Activity:
Go to the line containing "## (3) Geometry, HSE06" in the records below and print it and every following line exactly, on through the line containing "Numbers of over", then stop.

Entries provided:
[Start of Attachment]

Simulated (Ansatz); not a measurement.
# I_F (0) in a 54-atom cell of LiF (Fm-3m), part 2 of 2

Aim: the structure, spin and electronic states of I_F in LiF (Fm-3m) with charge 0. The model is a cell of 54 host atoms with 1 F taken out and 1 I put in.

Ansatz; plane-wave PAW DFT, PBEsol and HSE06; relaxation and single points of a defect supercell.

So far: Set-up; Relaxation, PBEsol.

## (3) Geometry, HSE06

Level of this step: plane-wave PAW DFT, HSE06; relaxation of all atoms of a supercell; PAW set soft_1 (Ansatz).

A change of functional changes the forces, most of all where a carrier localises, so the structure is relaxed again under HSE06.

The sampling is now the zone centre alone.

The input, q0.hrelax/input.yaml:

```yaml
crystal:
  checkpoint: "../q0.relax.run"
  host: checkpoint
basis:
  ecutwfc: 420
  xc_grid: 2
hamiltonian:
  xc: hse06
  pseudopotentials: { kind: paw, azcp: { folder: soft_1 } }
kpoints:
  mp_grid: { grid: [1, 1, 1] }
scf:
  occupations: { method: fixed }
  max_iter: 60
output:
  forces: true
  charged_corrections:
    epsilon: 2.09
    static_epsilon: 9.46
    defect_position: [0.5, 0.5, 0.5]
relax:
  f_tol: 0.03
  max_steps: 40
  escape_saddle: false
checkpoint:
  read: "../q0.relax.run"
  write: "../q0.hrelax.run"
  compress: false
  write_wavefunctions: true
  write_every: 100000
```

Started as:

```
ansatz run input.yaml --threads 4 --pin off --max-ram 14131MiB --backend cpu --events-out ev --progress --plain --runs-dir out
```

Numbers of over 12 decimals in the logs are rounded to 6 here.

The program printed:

[End of Attachment]

Problem solution:
## (3) Geometry, HSE06

Level of this step: plane-wave PAW DFT, HSE06; relaxation of all atoms of a supercell; PAW set soft_1 (Ansatz).

A change of functional changes the forces, most of all where a carrier localises, so the structure is relaxed again under HSE06.

The sampling is now the zone centre alone.

The input, q0.hrelax/input.yaml:

```yaml
crystal:
  checkpoint: "../q0.relax.run"
  host: checkpoint
basis:
  ecutwfc: 420
  xc_grid: 2
hamiltonian:
  xc: hse06
  pseudopotentials: { kind: paw, azcp: { folder: soft_1 } }
kpoints:
  mp_grid: { grid: [1, 1, 1] }
scf:
  occupations: { method: fixed }
  max_iter: 60
output:
  forces: true
  charged_corrections:
    epsilon: 2.09
    static_epsilon: 9.46
    defect_position: [0.5, 0.5, 0.5]
relax:
  f_tol: 0.03
  max_steps: 40
  escape_saddle: false
checkpoint:
  read: "../q0.relax.run"
  write: "../q0.hrelax.run"
  compress: false
  write_wavefunctions: true
  write_every: 100000
```

Started as:

```
ansatz run input.yaml --threads 4 --pin off --max-ram 14131MiB --backend cpu --events-out ev --progress --plain --runs-dir out
```

Numbers of over 12 decimals in the logs are rounded to 6 here.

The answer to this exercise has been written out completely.